→ Action item: All of the records should be given back exactly and in full.

:: Dataset records
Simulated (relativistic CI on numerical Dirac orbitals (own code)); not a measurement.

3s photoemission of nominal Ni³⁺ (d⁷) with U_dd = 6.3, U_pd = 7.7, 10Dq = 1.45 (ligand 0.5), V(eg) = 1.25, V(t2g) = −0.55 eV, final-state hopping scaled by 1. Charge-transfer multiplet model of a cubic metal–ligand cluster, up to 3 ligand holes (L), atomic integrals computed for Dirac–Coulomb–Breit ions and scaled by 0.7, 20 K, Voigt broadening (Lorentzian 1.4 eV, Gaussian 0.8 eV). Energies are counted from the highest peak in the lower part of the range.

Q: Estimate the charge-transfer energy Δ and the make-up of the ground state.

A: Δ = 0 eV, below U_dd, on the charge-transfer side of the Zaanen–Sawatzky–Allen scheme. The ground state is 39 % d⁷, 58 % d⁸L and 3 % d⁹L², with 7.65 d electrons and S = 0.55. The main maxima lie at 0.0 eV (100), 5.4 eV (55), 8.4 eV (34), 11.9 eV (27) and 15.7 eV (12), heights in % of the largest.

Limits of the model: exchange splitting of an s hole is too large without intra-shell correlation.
::::

→ Solution:
Simulated (relativistic CI on numerical Dirac orbitals (own code)); not a measurement.

3s photoemission of nominal Ni³⁺ (d⁷) with U_dd = 6.3, U_pd = 7.7, 10Dq = 1.45 (ligand 0.5), V(eg) = 1.25, V(t2g) = −0.55 eV, final-state hopping scaled by 1. Charge-transfer multiplet model of a cubic metal–ligand cluster, up to 3 ligand holes (L), atomic integrals computed for Dirac–Coulomb–Breit ions and scaled by 0.7, 20 K, Voigt broadening (Lorentzian 1.4 eV, Gaussian 0.8 eV). Energies are counted from the highest peak in the lower part of the range.

Q: Estimate the charge-transfer energy Δ and the make-up of the ground state.

A: Δ = 0 eV, below U_dd, on the charge-transfer side of the Zaanen–Sawatzky–Allen scheme. The ground state is 39 % d⁷, 58 % d⁸L and 3 % d⁹L², with 7.65 d electrons and S = 0.55. The main maxima lie at 0.0 eV (100), 5.4 eV (55), 8.4 eV (34), 11.9 eV (27) and 15.7 eV (12), heights in % of the largest.

Limits of the model: exchange splitting of an s hole is too large without intra-shell correlation.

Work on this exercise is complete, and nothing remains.